> **Required action**: Print, from the listing below, the lines starting at the line containing "2 | 17.80 |" and ending at the line containing "-2.02 | 0.96 |", exactly as they stand, and print nothing else.

> **Recorded information**:
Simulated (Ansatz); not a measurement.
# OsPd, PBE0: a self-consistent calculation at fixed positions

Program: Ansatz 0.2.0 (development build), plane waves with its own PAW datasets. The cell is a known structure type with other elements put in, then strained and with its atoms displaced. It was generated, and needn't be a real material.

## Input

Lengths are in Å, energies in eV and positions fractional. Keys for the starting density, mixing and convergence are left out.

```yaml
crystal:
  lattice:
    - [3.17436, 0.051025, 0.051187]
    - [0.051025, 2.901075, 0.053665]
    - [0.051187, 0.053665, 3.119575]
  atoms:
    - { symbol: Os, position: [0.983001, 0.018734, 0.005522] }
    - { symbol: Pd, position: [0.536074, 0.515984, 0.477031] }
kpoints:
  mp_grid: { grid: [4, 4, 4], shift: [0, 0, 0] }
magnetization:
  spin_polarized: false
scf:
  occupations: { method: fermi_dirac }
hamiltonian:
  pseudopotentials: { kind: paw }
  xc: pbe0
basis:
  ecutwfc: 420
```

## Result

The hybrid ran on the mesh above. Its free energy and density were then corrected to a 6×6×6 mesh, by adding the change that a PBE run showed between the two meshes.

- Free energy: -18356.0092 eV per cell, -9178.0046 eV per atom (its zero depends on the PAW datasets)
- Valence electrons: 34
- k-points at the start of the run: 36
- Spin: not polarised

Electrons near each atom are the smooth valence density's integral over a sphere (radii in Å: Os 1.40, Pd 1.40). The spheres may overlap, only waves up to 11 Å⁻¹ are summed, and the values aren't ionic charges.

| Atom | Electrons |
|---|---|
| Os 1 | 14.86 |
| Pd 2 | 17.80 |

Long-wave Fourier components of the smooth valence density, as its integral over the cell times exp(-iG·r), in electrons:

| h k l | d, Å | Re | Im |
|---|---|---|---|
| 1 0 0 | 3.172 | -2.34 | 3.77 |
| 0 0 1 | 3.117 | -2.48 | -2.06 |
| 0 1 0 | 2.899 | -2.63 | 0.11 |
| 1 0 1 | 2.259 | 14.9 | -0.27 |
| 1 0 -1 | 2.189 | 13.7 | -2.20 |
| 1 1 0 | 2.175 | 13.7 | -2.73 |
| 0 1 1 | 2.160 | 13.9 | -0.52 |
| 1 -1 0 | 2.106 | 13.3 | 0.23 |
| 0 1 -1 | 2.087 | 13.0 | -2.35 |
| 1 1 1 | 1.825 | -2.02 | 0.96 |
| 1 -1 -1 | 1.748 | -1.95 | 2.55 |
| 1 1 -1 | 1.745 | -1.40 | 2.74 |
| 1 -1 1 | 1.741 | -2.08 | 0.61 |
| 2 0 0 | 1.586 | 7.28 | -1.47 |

> **Your solution**:
| Pd 2 | 17.80 |

Long-wave Fourier components of the smooth valence density, as its integral over the cell times exp(-iG·r), in electrons:

| h k l | d, Å | Re | Im |
|---|---|---|---|
| 1 0 0 | 3.172 | -2.34 | 3.77 |
| 0 0 1 | 3.117 | -2.48 | -2.06 |
| 0 1 0 | 2.899 | -2.63 | 0.11 |
| 1 0 1 | 2.259 | 14.9 | -0.27 |
| 1 0 -1 | 2.189 | 13.7 | -2.20 |
| 1 1 0 | 2.175 | 13.7 | -2.73 |
| 0 1 1 | 2.160 | 13.9 | -0.52 |
| 1 -1 0 | 2.106 | 13.3 | 0.23 |
| 0 1 -1 | 2.087 | 13.0 | -2.35 |
| 1 1 1 | 1.825 | -2.02 | 0.96 |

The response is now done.